=-=-=
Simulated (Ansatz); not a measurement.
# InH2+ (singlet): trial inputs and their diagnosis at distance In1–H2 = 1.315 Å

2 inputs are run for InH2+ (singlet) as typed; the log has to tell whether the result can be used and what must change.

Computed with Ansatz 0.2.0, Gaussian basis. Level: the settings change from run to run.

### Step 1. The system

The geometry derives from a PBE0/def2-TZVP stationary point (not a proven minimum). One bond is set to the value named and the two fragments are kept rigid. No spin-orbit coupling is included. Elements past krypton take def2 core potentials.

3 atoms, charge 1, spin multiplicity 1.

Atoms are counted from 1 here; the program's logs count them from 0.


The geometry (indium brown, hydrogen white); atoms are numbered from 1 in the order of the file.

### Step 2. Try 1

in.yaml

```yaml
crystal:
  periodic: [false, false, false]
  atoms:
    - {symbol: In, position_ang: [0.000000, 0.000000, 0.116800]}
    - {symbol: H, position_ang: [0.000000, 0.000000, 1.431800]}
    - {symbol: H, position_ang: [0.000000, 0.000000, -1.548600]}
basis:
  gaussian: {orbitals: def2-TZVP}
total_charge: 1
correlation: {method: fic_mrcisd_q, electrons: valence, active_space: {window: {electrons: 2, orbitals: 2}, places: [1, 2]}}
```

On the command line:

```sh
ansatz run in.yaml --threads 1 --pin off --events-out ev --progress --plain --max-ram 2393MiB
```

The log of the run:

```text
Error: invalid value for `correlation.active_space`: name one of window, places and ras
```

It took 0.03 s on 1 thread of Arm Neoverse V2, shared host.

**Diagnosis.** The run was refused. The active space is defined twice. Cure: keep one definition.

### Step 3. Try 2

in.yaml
=-=-=

*BRIEF*. Above this instruction are the records; retype exactly the lines from the one containing "3 atoms, charge 1, spin multiplicity 1." up to and including the one containing "### Step 3. Try 2".

*TASK RESULT*.
3 atoms, charge 1, spin multiplicity 1.

Atoms are counted from 1 here; the program's logs count them from 0.


The geometry (indium brown, hydrogen white); atoms are numbered from 1 in the order of the file.

### Step 2. Try 1

in.yaml

```yaml
crystal:
  periodic: [false, false, false]
  atoms:
    - {symbol: In, position_ang: [0.000000, 0.000000, 0.116800]}
    - {symbol: H, position_ang: [0.000000, 0.000000, 1.431800]}
    - {symbol: H, position_ang: [0.000000, 0.000000, -1.548600]}
basis:
  gaussian: {orbitals: def2-TZVP}
total_charge: 1
correlation: {method: fic_mrcisd_q, electrons: valence, active_space: {window: {electrons: 2, orbitals: 2}, places: [1, 2]}}
```

On the command line:

```sh
ansatz run in.yaml --threads 1 --pin off --events-out ev --progress --plain --max-ram 2393MiB
```

The log of the run:

```text
Error: invalid value for `correlation.active_space`: name one of window, places and ras
```

It took 0.03 s on 1 thread of Arm Neoverse V2, shared host.

**Diagnosis.** The run was refused. The active space is defined twice. Cure: keep one definition.

### Step 3. Try 2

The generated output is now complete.